## Information shown
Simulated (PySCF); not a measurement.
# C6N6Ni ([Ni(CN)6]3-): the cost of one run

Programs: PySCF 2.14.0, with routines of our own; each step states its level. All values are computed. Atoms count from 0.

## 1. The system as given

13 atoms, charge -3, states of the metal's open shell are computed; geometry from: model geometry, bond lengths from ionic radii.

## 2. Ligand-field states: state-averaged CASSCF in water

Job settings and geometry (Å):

## Work instruction
Exactly as they appear above, set down all of the records once more.

## Task response
Simulated (PySCF); not a measurement.
# C6N6Ni ([Ni(CN)6]3-): the cost of one run

Programs: PySCF 2.14.0, with routines of our own; each step states its level. All values are computed. Atoms count from 0.

## 1. The system as given

13 atoms, charge -3, states of the metal's open shell are computed; geometry from: model geometry, bond lengths from ionic radii.

## 2. Ligand-field states: state-averaged CASSCF in water

Job settings and geometry (Å):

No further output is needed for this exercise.